*Assignment*.
Word for word, return the entries listed below.

*Extracted material*.
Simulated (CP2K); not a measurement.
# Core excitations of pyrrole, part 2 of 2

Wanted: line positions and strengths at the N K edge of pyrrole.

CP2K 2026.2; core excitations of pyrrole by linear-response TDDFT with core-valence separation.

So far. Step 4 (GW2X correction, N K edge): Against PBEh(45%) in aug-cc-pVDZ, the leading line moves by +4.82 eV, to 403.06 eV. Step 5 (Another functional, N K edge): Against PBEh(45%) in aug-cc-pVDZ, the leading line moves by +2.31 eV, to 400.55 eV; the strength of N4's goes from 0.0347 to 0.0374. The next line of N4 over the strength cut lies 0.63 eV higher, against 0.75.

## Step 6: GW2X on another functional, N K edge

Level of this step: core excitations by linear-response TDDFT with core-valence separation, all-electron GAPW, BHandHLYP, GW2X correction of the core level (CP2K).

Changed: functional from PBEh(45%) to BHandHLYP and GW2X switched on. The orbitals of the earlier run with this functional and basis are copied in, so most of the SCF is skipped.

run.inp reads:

*Task solution*.
Simulated (CP2K); not a measurement.
# Core excitations of pyrrole, part 2 of 2

Wanted: line positions and strengths at the N K edge of pyrrole.

CP2K 2026.2; core excitations of pyrrole by linear-response TDDFT with core-valence separation.

So far. Step 4 (GW2X correction, N K edge): Against PBEh(45%) in aug-cc-pVDZ, the leading line moves by +4.82 eV, to 403.06 eV. Step 5 (Another functional, N K edge): Against PBEh(45%) in aug-cc-pVDZ, the leading line moves by +2.31 eV, to 400.55 eV; the strength of N4's goes from 0.0347 to 0.0374. The next line of N4 over the strength cut lies 0.63 eV higher, against 0.75.

## Step 6: GW2X on another functional, N K edge

Level of this step: core excitations by linear-response TDDFT with core-valence separation, all-electron GAPW, BHandHLYP, GW2X correction of the core level (CP2K).

Changed: functional from PBEh(45%) to BHandHLYP and GW2X switched on. The orbitals of the earlier run with this functional and basis are copied in, so most of the SCF is skipped.

run.inp reads:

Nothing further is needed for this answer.